(Work order)
Please write out, exactly as given, every line of the entries below up to and including the line with "Fig. 1: The".

(Record set)
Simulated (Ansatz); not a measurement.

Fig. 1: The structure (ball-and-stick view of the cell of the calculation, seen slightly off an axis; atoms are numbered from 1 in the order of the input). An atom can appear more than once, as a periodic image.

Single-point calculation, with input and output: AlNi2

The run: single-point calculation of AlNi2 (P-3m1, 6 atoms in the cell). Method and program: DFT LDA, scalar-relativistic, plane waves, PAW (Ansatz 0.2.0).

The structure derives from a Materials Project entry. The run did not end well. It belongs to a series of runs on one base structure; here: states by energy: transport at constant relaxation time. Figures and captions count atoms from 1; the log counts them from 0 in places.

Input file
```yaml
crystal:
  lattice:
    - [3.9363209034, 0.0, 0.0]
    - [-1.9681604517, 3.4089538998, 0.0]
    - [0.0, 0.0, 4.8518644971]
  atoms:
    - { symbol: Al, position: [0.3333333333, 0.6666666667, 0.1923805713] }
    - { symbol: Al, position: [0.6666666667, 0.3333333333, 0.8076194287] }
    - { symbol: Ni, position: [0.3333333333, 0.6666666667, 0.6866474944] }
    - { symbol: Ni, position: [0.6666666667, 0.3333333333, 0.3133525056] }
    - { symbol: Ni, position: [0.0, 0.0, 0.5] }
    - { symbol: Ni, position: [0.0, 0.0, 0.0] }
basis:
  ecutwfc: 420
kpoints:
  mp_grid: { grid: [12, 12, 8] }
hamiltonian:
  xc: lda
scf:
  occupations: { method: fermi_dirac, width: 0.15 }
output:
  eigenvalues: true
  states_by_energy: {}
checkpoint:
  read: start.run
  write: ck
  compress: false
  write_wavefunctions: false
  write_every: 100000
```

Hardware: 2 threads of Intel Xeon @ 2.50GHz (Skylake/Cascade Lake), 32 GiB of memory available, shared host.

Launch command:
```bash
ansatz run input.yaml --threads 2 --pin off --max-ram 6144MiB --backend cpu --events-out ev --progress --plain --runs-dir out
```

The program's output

(Written reply)
Simulated (Ansatz); not a measurement.

Fig. 1: The structure (ball-and-stick view of the cell of the calculation, seen slightly off an axis; atoms are numbered from 1 in the order of the input). An atom can appear more than once, as a periodic image.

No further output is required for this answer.